- **Supplied information**
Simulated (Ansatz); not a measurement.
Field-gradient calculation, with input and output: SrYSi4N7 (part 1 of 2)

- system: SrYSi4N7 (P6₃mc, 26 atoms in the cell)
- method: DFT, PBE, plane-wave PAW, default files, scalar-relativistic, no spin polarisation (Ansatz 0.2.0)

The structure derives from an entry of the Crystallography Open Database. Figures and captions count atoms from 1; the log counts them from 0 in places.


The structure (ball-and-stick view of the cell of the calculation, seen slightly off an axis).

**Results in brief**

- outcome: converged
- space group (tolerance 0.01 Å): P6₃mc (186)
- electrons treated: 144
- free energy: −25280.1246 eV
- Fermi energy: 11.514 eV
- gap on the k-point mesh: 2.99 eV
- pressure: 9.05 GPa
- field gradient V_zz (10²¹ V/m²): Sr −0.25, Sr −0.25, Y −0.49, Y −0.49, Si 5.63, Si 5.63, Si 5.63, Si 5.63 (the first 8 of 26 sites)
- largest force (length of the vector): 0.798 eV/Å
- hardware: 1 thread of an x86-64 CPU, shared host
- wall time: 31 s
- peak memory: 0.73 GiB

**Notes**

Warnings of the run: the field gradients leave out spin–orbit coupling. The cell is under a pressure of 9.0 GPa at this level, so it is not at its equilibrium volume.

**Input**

- **Requirement**
Transcribe, please, every line from the first line of the listing above through the line with "Warnings of the". Keep both ends and nothing else.

- **Exercise output**
Simulated (Ansatz); not a measurement.
Field-gradient calculation, with input and output: SrYSi4N7 (part 1 of 2)

- system: SrYSi4N7 (P6₃mc, 26 atoms in the cell)
- method: DFT, PBE, plane-wave PAW, default files, scalar-relativistic, no spin polarisation (Ansatz 0.2.0)

The structure derives from an entry of the Crystallography Open Database. Figures and captions count atoms from 1; the log counts them from 0 in places.


The structure (ball-and-stick view of the cell of the calculation, seen slightly off an axis).

**Results in brief**

- outcome: converged
- space group (tolerance 0.01 Å): P6₃mc (186)
- electrons treated: 144
- free energy: −25280.1246 eV
- Fermi energy: 11.514 eV
- gap on the k-point mesh: 2.99 eV
- pressure: 9.05 GPa
- field gradient V_zz (10²¹ V/m²): Sr −0.25, Sr −0.25, Y −0.49, Y −0.49, Si 5.63, Si 5.63, Si 5.63, Si 5.63 (the first 8 of 26 sites)
- largest force (length of the vector): 0.798 eV/Å
- hardware: 1 thread of an x86-64 CPU, shared host
- wall time: 31 s
- peak memory: 0.73 GiB

**Notes**

Warnings of the run: the field gradients leave out spin–orbit coupling. The cell is under a pressure of 9.0 GPa at this level, so it is not at its equilibrium volume.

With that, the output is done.